• Exercise data:
= Beginning of Section =

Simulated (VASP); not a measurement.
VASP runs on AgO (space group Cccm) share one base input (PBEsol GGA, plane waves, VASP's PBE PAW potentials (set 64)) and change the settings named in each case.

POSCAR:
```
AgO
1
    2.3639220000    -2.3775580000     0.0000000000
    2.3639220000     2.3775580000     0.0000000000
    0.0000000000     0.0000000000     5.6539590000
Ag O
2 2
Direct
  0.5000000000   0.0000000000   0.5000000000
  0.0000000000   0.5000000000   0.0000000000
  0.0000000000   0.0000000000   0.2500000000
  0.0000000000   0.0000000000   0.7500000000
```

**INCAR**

= End of Section =

• Work item: Return the listing above in its entirety, word for word.

• Expected answer:
Simulated (VASP); not a measurement.
VASP runs on AgO (space group Cccm) share one base input (PBEsol GGA, plane waves, VASP's PBE PAW potentials (set 64)) and change the settings named in each case.

POSCAR:
```
AgO
1
    2.3639220000    -2.3775580000     0.0000000000
    2.3639220000     2.3775580000     0.0000000000
    0.0000000000     0.0000000000     5.6539590000
Ag O
2 2
Direct
  0.5000000000   0.0000000000   0.5000000000
  0.0000000000   0.5000000000   0.0000000000
  0.0000000000   0.0000000000   0.2500000000
  0.0000000000   0.0000000000   0.7500000000
```

**INCAR**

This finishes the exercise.